Brief: Please quote exactly the lines below from the line containing "µs | 4.23 µs |" to the line containing "s | 2701 K | 2502 K |", both lines included, and nothing else.

Input data:
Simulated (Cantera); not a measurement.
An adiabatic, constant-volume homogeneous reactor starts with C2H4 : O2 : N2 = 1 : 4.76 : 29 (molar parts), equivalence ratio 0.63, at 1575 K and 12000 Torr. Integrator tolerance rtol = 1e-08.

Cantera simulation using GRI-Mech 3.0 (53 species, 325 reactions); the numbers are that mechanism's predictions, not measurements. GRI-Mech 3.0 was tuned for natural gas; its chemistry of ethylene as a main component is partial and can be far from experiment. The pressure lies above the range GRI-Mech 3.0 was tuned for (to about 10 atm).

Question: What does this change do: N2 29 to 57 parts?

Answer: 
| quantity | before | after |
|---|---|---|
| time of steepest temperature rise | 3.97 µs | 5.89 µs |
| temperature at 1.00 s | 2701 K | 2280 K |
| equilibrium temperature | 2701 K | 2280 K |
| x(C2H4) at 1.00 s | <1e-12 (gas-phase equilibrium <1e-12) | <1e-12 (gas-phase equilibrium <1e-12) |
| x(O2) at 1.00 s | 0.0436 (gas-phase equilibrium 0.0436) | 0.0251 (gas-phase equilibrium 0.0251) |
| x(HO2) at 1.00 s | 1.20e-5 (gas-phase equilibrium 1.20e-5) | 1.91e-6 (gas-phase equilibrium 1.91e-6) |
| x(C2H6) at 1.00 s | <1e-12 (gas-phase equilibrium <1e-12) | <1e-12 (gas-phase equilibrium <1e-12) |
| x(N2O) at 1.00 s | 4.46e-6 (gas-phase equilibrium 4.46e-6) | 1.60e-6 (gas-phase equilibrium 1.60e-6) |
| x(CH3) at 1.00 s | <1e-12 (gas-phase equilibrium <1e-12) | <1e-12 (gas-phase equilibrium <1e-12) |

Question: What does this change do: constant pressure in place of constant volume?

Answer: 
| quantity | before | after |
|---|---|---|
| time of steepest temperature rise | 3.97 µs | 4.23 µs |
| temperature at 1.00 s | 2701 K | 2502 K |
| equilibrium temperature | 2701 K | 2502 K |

Your solution:
| time of steepest temperature rise | 3.97 µs | 4.23 µs |
| temperature at 1.00 s | 2701 K | 2502 K |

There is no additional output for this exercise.